⟨

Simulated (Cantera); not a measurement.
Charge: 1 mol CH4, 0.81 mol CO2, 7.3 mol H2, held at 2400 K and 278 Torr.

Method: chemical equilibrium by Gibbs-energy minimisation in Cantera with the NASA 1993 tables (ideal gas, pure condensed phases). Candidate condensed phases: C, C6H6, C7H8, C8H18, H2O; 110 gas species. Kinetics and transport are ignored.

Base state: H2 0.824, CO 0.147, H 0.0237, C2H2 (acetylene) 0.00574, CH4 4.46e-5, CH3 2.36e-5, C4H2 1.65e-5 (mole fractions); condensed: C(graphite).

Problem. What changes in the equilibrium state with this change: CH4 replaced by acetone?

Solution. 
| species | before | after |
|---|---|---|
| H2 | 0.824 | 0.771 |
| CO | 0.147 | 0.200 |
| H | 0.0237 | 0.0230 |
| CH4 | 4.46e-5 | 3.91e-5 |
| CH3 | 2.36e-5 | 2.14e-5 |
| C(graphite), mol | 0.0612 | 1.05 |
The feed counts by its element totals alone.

⟩

Up to and including the line with "Charge: 1 mol", transcribe the entries above exactly, starting from their first line.

> _ANSWER SPACE_
Simulated (Cantera); not a measurement.
Charge: 1 mol CH4, 0.81 mol CO2, 7.3 mol H2, held at 2400 K and 278 Torr.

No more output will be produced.